## Material supplied
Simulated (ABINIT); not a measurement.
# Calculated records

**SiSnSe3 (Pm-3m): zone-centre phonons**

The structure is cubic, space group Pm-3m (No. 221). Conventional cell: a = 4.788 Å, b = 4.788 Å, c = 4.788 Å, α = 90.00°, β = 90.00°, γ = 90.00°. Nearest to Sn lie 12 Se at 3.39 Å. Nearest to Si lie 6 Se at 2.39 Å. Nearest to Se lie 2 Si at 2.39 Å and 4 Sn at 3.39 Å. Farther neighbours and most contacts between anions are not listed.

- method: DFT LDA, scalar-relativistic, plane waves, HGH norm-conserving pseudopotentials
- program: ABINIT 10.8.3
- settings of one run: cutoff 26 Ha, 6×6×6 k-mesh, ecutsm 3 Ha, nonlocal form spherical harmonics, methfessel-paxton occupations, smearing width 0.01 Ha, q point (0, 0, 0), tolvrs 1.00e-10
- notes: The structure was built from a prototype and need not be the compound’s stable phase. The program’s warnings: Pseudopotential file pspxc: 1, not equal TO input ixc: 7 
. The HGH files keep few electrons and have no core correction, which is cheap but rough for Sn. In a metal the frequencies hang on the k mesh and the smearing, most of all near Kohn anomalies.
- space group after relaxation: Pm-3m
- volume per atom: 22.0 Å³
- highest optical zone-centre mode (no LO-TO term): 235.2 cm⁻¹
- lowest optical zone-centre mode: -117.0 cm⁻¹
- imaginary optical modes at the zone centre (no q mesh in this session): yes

## Work item
Up to and including the line with "- notes: The", repeat the entries exactly, beginning at their first line.

## Solution
Simulated (ABINIT); not a measurement.
# Calculated records

**SiSnSe3 (Pm-3m): zone-centre phonons**

The structure is cubic, space group Pm-3m (No. 221). Conventional cell: a = 4.788 Å, b = 4.788 Å, c = 4.788 Å, α = 90.00°, β = 90.00°, γ = 90.00°. Nearest to Sn lie 12 Se at 3.39 Å. Nearest to Si lie 6 Se at 2.39 Å. Nearest to Se lie 2 Si at 2.39 Å and 4 Sn at 3.39 Å. Farther neighbours and most contacts between anions are not listed.

- method: DFT LDA, scalar-relativistic, plane waves, HGH norm-conserving pseudopotentials
- program: ABINIT 10.8.3
- settings of one run: cutoff 26 Ha, 6×6×6 k-mesh, ecutsm 3 Ha, nonlocal form spherical harmonics, methfessel-paxton occupations, smearing width 0.01 Ha, q point (0, 0, 0), tolvrs 1.00e-10
- notes: The structure was built from a prototype and need not be the compound’s stable phase. The program’s warnings: Pseudopotential file pspxc: 1, not equal TO input ixc: 7 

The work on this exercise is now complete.